● **Information provided**:
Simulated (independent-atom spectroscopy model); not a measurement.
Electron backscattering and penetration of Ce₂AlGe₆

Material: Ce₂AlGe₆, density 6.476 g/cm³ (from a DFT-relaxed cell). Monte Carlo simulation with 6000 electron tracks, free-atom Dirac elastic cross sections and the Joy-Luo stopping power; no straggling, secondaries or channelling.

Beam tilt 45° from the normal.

● **Work instruction**:
Your task is to reproduce the entire listing exactly as it appears.

● **Solution**:
Simulated (independent-atom spectroscopy model); not a measurement.
Electron backscattering and penetration of Ce₂AlGe₆

Material: Ce₂AlGe₆, density 6.476 g/cm³ (from a DFT-relaxed cell). Monte Carlo simulation with 6000 electron tracks, free-atom Dirac elastic cross sections and the Joy-Luo stopping power; no straggling, secondaries or channelling.

Beam tilt 45° from the normal.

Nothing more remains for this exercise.